Brief: In the records below, the line with "Problem. What is" opens the range and the line with "Problem. Predict the" closes it; print that range exactly and nothing else.

* * * * * * *

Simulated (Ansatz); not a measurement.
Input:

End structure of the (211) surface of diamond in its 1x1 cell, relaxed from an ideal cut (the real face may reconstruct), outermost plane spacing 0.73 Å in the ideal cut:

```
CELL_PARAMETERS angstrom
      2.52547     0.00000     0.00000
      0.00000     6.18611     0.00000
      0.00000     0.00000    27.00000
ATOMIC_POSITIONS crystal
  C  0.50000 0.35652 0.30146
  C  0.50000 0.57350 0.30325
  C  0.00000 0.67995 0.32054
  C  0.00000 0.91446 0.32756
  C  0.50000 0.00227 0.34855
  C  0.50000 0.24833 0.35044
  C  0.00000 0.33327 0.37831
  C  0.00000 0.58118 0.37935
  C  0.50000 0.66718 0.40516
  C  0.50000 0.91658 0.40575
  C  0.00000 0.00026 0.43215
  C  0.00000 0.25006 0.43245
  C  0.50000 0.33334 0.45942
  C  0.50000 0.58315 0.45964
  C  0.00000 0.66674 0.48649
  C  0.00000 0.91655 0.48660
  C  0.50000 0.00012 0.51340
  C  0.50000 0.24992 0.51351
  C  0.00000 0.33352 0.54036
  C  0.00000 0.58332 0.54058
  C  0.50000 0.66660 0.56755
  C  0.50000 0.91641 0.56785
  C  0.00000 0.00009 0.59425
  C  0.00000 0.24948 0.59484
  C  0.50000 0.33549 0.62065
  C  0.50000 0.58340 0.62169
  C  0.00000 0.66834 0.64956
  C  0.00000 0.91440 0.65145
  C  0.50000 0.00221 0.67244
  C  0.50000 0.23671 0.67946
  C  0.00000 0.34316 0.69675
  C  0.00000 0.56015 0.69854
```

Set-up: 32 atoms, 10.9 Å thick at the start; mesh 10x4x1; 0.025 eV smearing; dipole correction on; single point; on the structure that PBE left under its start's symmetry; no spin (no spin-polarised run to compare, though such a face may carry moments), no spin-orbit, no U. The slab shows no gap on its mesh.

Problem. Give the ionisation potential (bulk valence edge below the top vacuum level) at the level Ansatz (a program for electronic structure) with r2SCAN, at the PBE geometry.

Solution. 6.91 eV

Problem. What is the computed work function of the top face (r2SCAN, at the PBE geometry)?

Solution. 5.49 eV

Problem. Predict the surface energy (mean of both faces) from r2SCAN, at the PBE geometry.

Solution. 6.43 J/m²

* * * * * * *

Exercise output:
Problem. What is the computed work function of the top face (r2SCAN, at the PBE geometry)?

Solution. 5.49 eV

Problem. Predict the surface energy (mean of both faces) from r2SCAN, at the PBE geometry.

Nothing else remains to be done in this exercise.